::: Data extract

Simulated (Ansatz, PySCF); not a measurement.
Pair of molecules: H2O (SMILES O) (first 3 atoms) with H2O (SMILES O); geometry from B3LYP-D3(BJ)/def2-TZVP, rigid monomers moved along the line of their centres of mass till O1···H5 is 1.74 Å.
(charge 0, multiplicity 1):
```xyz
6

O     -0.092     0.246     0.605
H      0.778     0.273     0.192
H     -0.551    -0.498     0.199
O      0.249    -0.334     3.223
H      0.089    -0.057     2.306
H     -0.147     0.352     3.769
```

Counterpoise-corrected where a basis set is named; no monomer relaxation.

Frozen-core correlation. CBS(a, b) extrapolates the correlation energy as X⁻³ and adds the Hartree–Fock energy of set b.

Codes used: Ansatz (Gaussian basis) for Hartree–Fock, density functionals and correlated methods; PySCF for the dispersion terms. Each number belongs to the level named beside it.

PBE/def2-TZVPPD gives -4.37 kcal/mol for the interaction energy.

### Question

::::::

Work task:
Take the entries above and transcribe them in full.

Your solution:
Simulated (Ansatz, PySCF); not a measurement.
Pair of molecules: H2O (SMILES O) (first 3 atoms) with H2O (SMILES O); geometry from B3LYP-D3(BJ)/def2-TZVP, rigid monomers moved along the line of their centres of mass till O1···H5 is 1.74 Å.
(charge 0, multiplicity 1):
```xyz
6

O     -0.092     0.246     0.605
H      0.778     0.273     0.192
H     -0.551    -0.498     0.199
O      0.249    -0.334     3.223
H      0.089    -0.057     2.306
H     -0.147     0.352     3.769
```

Counterpoise-corrected where a basis set is named; no monomer relaxation.

Frozen-core correlation. CBS(a, b) extrapolates the correlation energy as X⁻³ and adds the Hartree–Fock energy of set b.

Codes used: Ansatz (Gaussian basis) for Hartree–Fock, density functionals and correlated methods; PySCF for the dispersion terms. Each number belongs to the level named beside it.

PBE/def2-TZVPPD gives -4.37 kcal/mol for the interaction energy.

### Question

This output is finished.